* Task item *
Only the lines from the start of the material through the line containing "components (eV/Å): 0.018." are to be extracted, exactly as they appear.

* Data shown *
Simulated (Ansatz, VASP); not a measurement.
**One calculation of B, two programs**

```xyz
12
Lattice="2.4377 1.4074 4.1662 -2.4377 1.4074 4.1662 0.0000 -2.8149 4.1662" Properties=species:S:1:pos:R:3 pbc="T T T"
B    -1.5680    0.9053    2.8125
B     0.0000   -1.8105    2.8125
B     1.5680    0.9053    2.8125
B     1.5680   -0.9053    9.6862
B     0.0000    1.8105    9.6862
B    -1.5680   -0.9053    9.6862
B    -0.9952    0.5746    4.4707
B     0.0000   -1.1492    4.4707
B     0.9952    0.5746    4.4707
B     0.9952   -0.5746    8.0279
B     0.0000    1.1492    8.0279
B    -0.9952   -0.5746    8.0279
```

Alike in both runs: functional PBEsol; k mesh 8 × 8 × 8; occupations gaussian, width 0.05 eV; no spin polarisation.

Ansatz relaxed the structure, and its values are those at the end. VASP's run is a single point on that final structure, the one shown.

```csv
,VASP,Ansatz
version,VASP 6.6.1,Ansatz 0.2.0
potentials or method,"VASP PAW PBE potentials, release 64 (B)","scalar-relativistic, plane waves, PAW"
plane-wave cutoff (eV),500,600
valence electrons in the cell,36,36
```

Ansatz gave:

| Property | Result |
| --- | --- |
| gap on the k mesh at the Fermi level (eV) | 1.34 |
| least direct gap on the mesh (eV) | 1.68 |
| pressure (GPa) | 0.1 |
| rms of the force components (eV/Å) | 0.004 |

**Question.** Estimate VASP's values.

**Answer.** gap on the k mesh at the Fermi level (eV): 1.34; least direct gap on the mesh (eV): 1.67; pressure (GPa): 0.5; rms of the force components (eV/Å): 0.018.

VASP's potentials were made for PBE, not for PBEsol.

* Problem solution *
Simulated (Ansatz, VASP); not a measurement.
**One calculation of B, two programs**

```xyz
12
Lattice="2.4377 1.4074 4.1662 -2.4377 1.4074 4.1662 0.0000 -2.8149 4.1662" Properties=species:S:1:pos:R:3 pbc="T T T"
B    -1.5680    0.9053    2.8125
B     0.0000   -1.8105    2.8125
B     1.5680    0.9053    2.8125
B     1.5680   -0.9053    9.6862
B     0.0000    1.8105    9.6862
B    -1.5680   -0.9053    9.6862
B    -0.9952    0.5746    4.4707
B     0.0000   -1.1492    4.4707
B     0.9952    0.5746    4.4707
B     0.9952   -0.5746    8.0279
B     0.0000    1.1492    8.0279
B    -0.9952   -0.5746    8.0279
```

Alike in both runs: functional PBEsol; k mesh 8 × 8 × 8; occupations gaussian, width 0.05 eV; no spin polarisation.

Ansatz relaxed the structure, and its values are those at the end. VASP's run is a single point on that final structure, the one shown.

```csv
,VASP,Ansatz
version,VASP 6.6.1,Ansatz 0.2.0
potentials or method,"VASP PAW PBE potentials, release 64 (B)","scalar-relativistic, plane waves, PAW"
plane-wave cutoff (eV),500,600
valence electrons in the cell,36,36
```

Ansatz gave:

| Property | Result |
| --- | --- |
| gap on the k mesh at the Fermi level (eV) | 1.34 |
| least direct gap on the mesh (eV) | 1.68 |
| pressure (GPa) | 0.1 |
| rms of the force components (eV/Å) | 0.004 |

**Question.** Estimate VASP's values.

**Answer.** gap on the k mesh at the Fermi level (eV): 1.34; least direct gap on the mesh (eV): 1.67; pressure (GPa): 0.5; rms of the force components (eV/Å): 0.018.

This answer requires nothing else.